== Segment start ==

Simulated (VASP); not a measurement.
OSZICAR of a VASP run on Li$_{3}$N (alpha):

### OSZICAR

== Segment end ==

### Action item
The lines above should be duplicated exactly.

### Response area
Simulated (VASP); not a measurement.
OSZICAR of a VASP run on Li$_{3}$N (alpha):

### OSZICAR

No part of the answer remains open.